**REQUIREMENT**
With both ends included, transcribe exactly the records below from their first line to the line that contains "The moments of BeCo are".

**DATASET RECORDS**
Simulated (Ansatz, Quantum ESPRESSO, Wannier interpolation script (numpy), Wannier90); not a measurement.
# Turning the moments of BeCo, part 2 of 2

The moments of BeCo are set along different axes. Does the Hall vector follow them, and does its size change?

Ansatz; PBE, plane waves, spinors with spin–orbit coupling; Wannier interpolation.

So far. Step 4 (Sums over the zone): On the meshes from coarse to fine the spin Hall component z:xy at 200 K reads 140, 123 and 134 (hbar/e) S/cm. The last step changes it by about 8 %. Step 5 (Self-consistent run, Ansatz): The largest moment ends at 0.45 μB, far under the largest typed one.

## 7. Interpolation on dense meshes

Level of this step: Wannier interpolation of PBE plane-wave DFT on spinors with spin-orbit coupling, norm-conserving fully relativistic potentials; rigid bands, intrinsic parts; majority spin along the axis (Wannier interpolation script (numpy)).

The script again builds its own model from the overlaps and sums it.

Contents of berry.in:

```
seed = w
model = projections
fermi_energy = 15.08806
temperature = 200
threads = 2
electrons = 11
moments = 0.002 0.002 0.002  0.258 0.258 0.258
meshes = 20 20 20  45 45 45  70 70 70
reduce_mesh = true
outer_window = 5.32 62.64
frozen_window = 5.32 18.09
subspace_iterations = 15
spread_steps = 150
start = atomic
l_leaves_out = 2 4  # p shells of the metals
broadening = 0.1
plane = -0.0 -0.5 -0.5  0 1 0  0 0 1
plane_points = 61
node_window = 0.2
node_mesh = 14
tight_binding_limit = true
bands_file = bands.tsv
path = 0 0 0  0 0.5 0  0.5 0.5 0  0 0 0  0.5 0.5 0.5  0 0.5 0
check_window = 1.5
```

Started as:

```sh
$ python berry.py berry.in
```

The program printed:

**SOLUTION**
Simulated (Ansatz, Quantum ESPRESSO, Wannier interpolation script (numpy), Wannier90); not a measurement.
# Turning the moments of BeCo, part 2 of 2

The moments of BeCo are set along different axes. Does the Hall vector follow them, and does its size change?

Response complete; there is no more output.